| Required action |
Here are the records. Write out exactly the lines between the one holding "Question: What does" and the one holding "B3LYP here is", inclusive.

######
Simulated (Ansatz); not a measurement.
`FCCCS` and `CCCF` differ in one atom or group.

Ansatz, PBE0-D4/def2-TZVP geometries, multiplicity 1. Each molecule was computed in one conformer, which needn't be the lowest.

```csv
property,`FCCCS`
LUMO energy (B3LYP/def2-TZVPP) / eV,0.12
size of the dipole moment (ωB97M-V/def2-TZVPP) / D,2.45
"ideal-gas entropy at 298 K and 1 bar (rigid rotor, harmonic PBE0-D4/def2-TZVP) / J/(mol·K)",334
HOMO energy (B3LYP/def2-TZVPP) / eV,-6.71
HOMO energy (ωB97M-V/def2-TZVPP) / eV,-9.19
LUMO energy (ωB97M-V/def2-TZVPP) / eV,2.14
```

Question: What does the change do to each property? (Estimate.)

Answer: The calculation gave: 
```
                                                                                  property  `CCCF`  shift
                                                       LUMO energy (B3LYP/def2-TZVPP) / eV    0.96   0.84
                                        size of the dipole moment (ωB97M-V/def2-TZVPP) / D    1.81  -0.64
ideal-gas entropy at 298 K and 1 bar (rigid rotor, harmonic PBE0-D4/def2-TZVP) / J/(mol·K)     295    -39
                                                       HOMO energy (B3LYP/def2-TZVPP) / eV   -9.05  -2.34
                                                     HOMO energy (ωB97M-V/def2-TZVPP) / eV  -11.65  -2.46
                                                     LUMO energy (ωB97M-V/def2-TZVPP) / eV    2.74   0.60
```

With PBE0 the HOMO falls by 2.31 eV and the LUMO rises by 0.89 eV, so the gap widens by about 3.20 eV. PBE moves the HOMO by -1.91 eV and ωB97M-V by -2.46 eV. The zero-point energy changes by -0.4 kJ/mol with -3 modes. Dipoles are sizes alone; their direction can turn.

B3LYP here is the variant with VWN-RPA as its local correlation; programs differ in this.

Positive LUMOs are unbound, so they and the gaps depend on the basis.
######

| Written solution |
Question: What does the change do to each property? (Estimate.)

Answer: The calculation gave: 
```
                                                                                  property  `CCCF`  shift
                                                       LUMO energy (B3LYP/def2-TZVPP) / eV    0.96   0.84
                                        size of the dipole moment (ωB97M-V/def2-TZVPP) / D    1.81  -0.64
ideal-gas entropy at 298 K and 1 bar (rigid rotor, harmonic PBE0-D4/def2-TZVP) / J/(mol·K)     295    -39
                                                       HOMO energy (B3LYP/def2-TZVPP) / eV   -9.05  -2.34
                                                     HOMO energy (ωB97M-V/def2-TZVPP) / eV  -11.65  -2.46
                                                     LUMO energy (ωB97M-V/def2-TZVPP) / eV    2.74   0.60
```

With PBE0 the HOMO falls by 2.31 eV and the LUMO rises by 0.89 eV, so the gap widens by about 3.20 eV. PBE moves the HOMO by -1.91 eV and ωB97M-V by -2.46 eV. The zero-point energy changes by -0.4 kJ/mol with -3 modes. Dipoles are sizes alone; their direction can turn.

B3LYP here is the variant with VWN-RPA as its local correlation; programs differ in this.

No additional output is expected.